**Material shown**
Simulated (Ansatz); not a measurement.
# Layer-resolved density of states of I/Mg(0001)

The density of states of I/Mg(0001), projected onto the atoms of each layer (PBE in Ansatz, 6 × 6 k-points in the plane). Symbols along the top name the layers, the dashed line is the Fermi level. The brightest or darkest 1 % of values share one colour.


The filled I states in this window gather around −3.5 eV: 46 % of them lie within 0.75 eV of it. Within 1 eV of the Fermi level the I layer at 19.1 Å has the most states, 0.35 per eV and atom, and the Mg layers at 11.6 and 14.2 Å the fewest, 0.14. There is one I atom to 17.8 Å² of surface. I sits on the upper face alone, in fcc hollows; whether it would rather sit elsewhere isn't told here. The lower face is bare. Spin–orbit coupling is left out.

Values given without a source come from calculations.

**Required action**
Give again, word for word, the lines of the listing, starting at its first line and ending with the line containing "The filled I".

**Reply**
Simulated (Ansatz); not a measurement.
# Layer-resolved density of states of I/Mg(0001)

The density of states of I/Mg(0001), projected onto the atoms of each layer (PBE in Ansatz, 6 × 6 k-points in the plane). Symbols along the top name the layers, the dashed line is the Fermi level. The brightest or darkest 1 % of values share one colour.


The filled I states in this window gather around −3.5 eV: 46 % of them lie within 0.75 eV of it. Within 1 eV of the Fermi level the I layer at 19.1 Å has the most states, 0.35 per eV and atom, and the Mg layers at 11.6 and 14.2 Å the fewest, 0.14. There is one I atom to 17.8 Å² of surface. I sits on the upper face alone, in fcc hollows; whether it would rather sit elsewhere isn't told here. The lower face is bare. Spin–orbit coupling is left out.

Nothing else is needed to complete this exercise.